[SOURCE DATA]:
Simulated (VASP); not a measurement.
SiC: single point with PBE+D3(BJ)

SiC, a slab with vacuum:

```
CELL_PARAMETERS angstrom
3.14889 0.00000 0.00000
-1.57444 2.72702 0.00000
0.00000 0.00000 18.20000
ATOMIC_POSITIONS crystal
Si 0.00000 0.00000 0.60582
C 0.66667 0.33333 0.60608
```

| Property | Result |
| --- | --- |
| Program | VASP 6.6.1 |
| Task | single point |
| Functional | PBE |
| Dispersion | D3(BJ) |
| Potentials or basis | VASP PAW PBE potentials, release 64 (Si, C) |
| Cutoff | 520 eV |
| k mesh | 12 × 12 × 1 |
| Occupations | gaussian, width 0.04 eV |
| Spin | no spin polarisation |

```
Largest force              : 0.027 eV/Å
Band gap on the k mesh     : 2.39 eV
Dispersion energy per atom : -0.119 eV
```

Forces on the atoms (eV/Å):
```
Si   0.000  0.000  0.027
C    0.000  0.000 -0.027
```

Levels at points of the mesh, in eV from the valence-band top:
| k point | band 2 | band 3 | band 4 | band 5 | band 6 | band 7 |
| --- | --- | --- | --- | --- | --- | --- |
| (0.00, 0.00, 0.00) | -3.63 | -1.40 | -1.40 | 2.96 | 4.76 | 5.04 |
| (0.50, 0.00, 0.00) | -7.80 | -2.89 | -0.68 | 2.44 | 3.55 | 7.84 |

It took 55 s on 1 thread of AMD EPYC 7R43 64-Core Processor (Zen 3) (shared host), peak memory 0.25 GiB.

[WORK REQUEST]:
Each line from the top of the material above through the line containing "3.55 | 7.84 |" must be output exactly, and no other line.

[WRITTEN RESPONSE]:
Simulated (VASP); not a measurement.
SiC: single point with PBE+D3(BJ)

SiC, a slab with vacuum:

```
CELL_PARAMETERS angstrom
3.14889 0.00000 0.00000
-1.57444 2.72702 0.00000
0.00000 0.00000 18.20000
ATOMIC_POSITIONS crystal
Si 0.00000 0.00000 0.60582
C 0.66667 0.33333 0.60608
```

| Property | Result |
| --- | --- |
| Program | VASP 6.6.1 |
| Task | single point |
| Functional | PBE |
| Dispersion | D3(BJ) |
| Potentials or basis | VASP PAW PBE potentials, release 64 (Si, C) |
| Cutoff | 520 eV |
| k mesh | 12 × 12 × 1 |
| Occupations | gaussian, width 0.04 eV |
| Spin | no spin polarisation |

```
Largest force              : 0.027 eV/Å
Band gap on the k mesh     : 2.39 eV
Dispersion energy per atom : -0.119 eV
```

Forces on the atoms (eV/Å):
```
Si   0.000  0.000  0.027
C    0.000  0.000 -0.027
```

Levels at points of the mesh, in eV from the valence-band top:
| k point | band 2 | band 3 | band 4 | band 5 | band 6 | band 7 |
| --- | --- | --- | --- | --- | --- | --- |
| (0.00, 0.00, 0.00) | -3.63 | -1.40 | -1.40 | 2.96 | 4.76 | 5.04 |
| (0.50, 0.00, 0.00) | -7.80 | -2.89 | -0.68 | 2.44 | 3.55 | 7.84 |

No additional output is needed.